== Action item ==
Exactly reproduce the data from its first line through the line with "Runs of layers", leaving out every line after it.

══ Extracted entries ══

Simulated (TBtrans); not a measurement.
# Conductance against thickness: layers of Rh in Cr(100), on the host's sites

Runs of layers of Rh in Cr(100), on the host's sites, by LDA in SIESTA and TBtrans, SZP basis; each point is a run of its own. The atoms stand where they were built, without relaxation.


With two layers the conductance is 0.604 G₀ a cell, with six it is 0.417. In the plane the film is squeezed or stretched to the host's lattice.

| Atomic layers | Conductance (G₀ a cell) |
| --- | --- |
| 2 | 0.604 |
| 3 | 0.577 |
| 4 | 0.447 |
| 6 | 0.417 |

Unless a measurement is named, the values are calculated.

═══

== Solution ==
Simulated (TBtrans); not a measurement.
# Conductance against thickness: layers of Rh in Cr(100), on the host's sites

Runs of layers of Rh in Cr(100), on the host's sites, by LDA in SIESTA and TBtrans, SZP basis; each point is a run of its own. The atoms stand where they were built, without relaxation.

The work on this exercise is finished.